→ **WORK TASK**
The answer should consist solely of the lines from the first one below through the line containing "Density of states (tetrahedra, averaged", copied exactly.

→ **RECORD SET**
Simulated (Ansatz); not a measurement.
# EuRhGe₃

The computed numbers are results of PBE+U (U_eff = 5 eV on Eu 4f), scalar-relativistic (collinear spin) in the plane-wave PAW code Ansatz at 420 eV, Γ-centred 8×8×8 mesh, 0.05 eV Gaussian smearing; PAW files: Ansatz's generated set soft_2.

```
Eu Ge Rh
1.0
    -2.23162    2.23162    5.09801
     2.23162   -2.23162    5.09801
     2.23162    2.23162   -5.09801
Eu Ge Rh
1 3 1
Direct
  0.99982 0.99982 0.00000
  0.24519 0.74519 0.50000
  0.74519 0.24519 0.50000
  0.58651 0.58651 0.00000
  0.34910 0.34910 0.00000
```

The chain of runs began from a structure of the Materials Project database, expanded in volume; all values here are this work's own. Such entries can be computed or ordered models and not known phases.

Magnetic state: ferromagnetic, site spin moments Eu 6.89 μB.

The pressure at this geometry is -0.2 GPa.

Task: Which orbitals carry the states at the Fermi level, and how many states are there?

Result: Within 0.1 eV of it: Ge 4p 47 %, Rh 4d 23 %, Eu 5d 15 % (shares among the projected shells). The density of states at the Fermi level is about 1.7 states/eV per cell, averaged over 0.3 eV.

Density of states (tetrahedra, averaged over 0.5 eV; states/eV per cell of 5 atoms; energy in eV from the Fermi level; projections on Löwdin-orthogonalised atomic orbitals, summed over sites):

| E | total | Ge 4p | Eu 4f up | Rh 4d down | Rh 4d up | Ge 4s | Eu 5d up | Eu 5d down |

→ **WORKED SOLUTION**
Simulated (Ansatz); not a measurement.
# EuRhGe₃

The computed numbers are results of PBE+U (U_eff = 5 eV on Eu 4f), scalar-relativistic (collinear spin) in the plane-wave PAW code Ansatz at 420 eV, Γ-centred 8×8×8 mesh, 0.05 eV Gaussian smearing; PAW files: Ansatz's generated set soft_2.

```
Eu Ge Rh
1.0
    -2.23162    2.23162    5.09801
     2.23162   -2.23162    5.09801
     2.23162    2.23162   -5.09801
Eu Ge Rh
1 3 1
Direct
  0.99982 0.99982 0.00000
  0.24519 0.74519 0.50000
  0.74519 0.24519 0.50000
  0.58651 0.58651 0.00000
  0.34910 0.34910 0.00000
```

The chain of runs began from a structure of the Materials Project database, expanded in volume; all values here are this work's own. Such entries can be computed or ordered models and not known phases.

Magnetic state: ferromagnetic, site spin moments Eu 6.89 μB.

The pressure at this geometry is -0.2 GPa.

Task: Which orbitals carry the states at the Fermi level, and how many states are there?

Result: Within 0.1 eV of it: Ge 4p 47 %, Rh 4d 23 %, Eu 5d 15 % (shares among the projected shells). The density of states at the Fermi level is about 1.7 states/eV per cell, averaged over 0.3 eV.

Density of states (tetrahedra, averaged over 0.5 eV; states/eV per cell of 5 atoms; energy in eV from the Fermi level; projections on Löwdin-orthogonalised atomic orbitals, summed over sites):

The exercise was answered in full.